◆ PROVIDED DATA ◆
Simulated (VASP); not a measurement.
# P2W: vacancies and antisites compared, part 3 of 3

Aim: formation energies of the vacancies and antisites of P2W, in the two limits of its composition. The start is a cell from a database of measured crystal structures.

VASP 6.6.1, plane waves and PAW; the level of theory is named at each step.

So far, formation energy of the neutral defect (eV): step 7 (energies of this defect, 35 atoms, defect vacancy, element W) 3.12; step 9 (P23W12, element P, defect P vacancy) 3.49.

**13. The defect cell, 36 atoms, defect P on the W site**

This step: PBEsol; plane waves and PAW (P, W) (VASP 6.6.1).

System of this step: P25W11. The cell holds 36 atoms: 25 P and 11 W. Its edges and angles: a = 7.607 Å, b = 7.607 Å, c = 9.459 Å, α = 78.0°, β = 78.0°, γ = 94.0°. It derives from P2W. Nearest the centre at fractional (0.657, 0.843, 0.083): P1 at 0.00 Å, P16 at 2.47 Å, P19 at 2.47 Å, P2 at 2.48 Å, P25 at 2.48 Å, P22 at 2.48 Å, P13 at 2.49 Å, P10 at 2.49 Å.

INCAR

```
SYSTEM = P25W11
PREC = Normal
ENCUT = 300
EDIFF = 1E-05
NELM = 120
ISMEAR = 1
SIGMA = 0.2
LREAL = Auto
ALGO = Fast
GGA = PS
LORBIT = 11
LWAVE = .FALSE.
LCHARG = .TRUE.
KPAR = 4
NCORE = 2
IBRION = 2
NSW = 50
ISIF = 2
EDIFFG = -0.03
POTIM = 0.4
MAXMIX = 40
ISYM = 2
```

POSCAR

◆ ASSIGNMENT ◆
Using the records above, output exactly the lines from the first through the line that contains "This step: PBEsol;", with both of those included.

◆ WRITTEN ANSWER ◆
Simulated (VASP); not a measurement.
# P2W: vacancies and antisites compared, part 3 of 3

Aim: formation energies of the vacancies and antisites of P2W, in the two limits of its composition. The start is a cell from a database of measured crystal structures.

VASP 6.6.1, plane waves and PAW; the level of theory is named at each step.

So far, formation energy of the neutral defect (eV): step 7 (energies of this defect, 35 atoms, defect vacancy, element W) 3.12; step 9 (P23W12, element P, defect P vacancy) 3.49.

**13. The defect cell, 36 atoms, defect P on the W site**

This step: PBEsol; plane waves and PAW (P, W) (VASP 6.6.1).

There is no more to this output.